Copy all the lines below without altering anything.

Given data:
● ● ● ● ● ● ●
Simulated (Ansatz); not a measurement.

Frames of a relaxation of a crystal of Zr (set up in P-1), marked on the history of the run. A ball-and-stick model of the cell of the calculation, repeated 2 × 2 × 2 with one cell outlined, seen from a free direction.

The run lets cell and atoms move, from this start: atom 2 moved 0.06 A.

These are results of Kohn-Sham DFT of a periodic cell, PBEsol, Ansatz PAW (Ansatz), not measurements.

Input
● ● ● ● ● ● ●

Answer space:
Simulated (Ansatz); not a measurement.

Frames of a relaxation of a crystal of Zr (set up in P-1), marked on the history of the run. A ball-and-stick model of the cell of the calculation, repeated 2 × 2 × 2 with one cell outlined, seen from a free direction.

The run lets cell and atoms move, from this start: atom 2 moved 0.06 A.

These are results of Kohn-Sham DFT of a periodic cell, PBEsol, Ansatz PAW (Ansatz), not measurements.

Input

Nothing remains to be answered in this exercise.